- _Data listing_
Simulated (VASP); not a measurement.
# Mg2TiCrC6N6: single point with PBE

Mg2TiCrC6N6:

- _Work item_
Output the records in full. Keep every character as it is.

- _Exercise answer_
Simulated (VASP); not a measurement.
# Mg2TiCrC6N6: single point with PBE

Mg2TiCrC6N6:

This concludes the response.